§ **WORK TASK**: Output every line of the data exactly as it appears.

─── SOURCE DATA ───
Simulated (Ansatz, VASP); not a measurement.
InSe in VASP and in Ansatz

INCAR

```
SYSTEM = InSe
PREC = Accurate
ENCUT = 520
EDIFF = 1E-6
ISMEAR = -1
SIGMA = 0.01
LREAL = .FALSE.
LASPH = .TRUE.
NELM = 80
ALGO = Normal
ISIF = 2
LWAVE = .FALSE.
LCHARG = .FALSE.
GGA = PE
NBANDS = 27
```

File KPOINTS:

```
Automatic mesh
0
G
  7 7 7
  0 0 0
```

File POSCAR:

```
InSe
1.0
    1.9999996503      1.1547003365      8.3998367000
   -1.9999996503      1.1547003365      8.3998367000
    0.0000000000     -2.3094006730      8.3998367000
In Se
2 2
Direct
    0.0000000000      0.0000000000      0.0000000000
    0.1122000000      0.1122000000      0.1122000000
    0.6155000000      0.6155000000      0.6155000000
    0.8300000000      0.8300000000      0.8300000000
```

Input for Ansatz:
───

§ **EXERCISE RESULT**:
Simulated (Ansatz, VASP); not a measurement.
InSe in VASP and in Ansatz

INCAR

```
SYSTEM = InSe
PREC = Accurate
ENCUT = 520
EDIFF = 1E-6
ISMEAR = -1
SIGMA = 0.01
LREAL = .FALSE.
LASPH = .TRUE.
NELM = 80
ALGO = Normal
ISIF = 2
LWAVE = .FALSE.
LCHARG = .FALSE.
GGA = PE
NBANDS = 27
```

File KPOINTS:

```
Automatic mesh
0
G
  7 7 7
  0 0 0
```

File POSCAR:

```
InSe
1.0
    1.9999996503      1.1547003365      8.3998367000
   -1.9999996503      1.1547003365      8.3998367000
    0.0000000000     -2.3094006730      8.3998367000
In Se
2 2
Direct
    0.0000000000      0.0000000000      0.0000000000
    0.1122000000      0.1122000000      0.1122000000
    0.6155000000      0.6155000000      0.6155000000
    0.8300000000      0.8300000000      0.8300000000
```

Input for Ansatz:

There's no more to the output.